• [Supplied material]
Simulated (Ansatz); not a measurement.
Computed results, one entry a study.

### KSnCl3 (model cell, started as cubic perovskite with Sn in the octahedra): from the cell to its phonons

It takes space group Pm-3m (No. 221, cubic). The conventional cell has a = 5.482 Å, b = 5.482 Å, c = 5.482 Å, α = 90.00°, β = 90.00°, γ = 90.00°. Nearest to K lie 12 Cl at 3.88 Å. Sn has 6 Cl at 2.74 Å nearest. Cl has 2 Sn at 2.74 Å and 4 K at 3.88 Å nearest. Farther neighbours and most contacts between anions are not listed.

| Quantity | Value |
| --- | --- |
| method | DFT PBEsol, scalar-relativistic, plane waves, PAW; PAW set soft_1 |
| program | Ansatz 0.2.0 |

• [Exercise] A verbatim copy of all the records is required. Write it out in full.

• [Response]
Simulated (Ansatz); not a measurement.
Computed results, one entry a study.

### KSnCl3 (model cell, started as cubic perovskite with Sn in the octahedra): from the cell to its phonons

It takes space group Pm-3m (No. 221, cubic). The conventional cell has a = 5.482 Å, b = 5.482 Å, c = 5.482 Å, α = 90.00°, β = 90.00°, γ = 90.00°. Nearest to K lie 12 Cl at 3.88 Å. Sn has 6 Cl at 2.74 Å nearest. Cl has 2 Sn at 2.74 Å and 4 K at 3.88 Å nearest. Farther neighbours and most contacts between anions are not listed.

| Quantity | Value |
| --- | --- |
| method | DFT PBEsol, scalar-relativistic, plane waves, PAW; PAW set soft_1 |
| program | Ansatz 0.2.0 |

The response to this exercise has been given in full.